BEGIN

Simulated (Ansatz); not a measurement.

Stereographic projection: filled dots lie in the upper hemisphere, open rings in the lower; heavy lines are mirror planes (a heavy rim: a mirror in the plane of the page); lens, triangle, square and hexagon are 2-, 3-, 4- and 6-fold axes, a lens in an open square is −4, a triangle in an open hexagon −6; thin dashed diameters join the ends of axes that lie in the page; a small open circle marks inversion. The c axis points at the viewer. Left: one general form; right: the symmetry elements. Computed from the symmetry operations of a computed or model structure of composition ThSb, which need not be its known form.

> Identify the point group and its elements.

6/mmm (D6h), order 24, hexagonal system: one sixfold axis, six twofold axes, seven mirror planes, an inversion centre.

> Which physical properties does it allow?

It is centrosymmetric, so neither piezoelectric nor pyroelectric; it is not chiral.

END

§ **Work order**: Print the material above once more, exactly.

§ **Your response**:
Simulated (Ansatz); not a measurement.

Stereographic projection: filled dots lie in the upper hemisphere, open rings in the lower; heavy lines are mirror planes (a heavy rim: a mirror in the plane of the page); lens, triangle, square and hexagon are 2-, 3-, 4- and 6-fold axes, a lens in an open square is −4, a triangle in an open hexagon −6; thin dashed diameters join the ends of axes that lie in the page; a small open circle marks inversion. The c axis points at the viewer. Left: one general form; right: the symmetry elements. Computed from the symmetry operations of a computed or model structure of composition ThSb, which need not be its known form.

> Identify the point group and its elements.

6/mmm (D6h), order 24, hexagonal system: one sixfold axis, six twofold axes, seven mirror planes, an inversion centre.

> Which physical properties does it allow?

It is centrosymmetric, so neither piezoelectric nor pyroelectric; it is not chiral.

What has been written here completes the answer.